# Activity:
Go through the entries below from the first line and transcribe each one exactly, ending with the line that contains "then -1.87 % |".

# Data section:
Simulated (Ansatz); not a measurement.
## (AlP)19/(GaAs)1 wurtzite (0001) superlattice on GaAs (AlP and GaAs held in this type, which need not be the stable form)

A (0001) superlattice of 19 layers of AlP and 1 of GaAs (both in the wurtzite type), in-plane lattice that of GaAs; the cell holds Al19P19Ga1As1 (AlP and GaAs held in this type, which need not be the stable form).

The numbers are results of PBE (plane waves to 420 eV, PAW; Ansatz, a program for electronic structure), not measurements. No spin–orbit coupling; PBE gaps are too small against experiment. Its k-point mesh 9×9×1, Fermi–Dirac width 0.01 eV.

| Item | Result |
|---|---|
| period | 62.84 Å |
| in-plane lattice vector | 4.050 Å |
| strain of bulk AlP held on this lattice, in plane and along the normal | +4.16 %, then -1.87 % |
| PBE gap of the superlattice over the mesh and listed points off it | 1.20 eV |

# Your solution:
Simulated (Ansatz); not a measurement.
## (AlP)19/(GaAs)1 wurtzite (0001) superlattice on GaAs (AlP and GaAs held in this type, which need not be the stable form)

A (0001) superlattice of 19 layers of AlP and 1 of GaAs (both in the wurtzite type), in-plane lattice that of GaAs; the cell holds Al19P19Ga1As1 (AlP and GaAs held in this type, which need not be the stable form).

The numbers are results of PBE (plane waves to 420 eV, PAW; Ansatz, a program for electronic structure), not measurements. No spin–orbit coupling; PBE gaps are too small against experiment. Its k-point mesh 9×9×1, Fermi–Dirac width 0.01 eV.

| Item | Result |
|---|---|
| period | 62.84 Å |
| in-plane lattice vector | 4.050 Å |
| strain of bulk AlP held on this lattice, in plane and along the normal | +4.16 %, then -1.87 % |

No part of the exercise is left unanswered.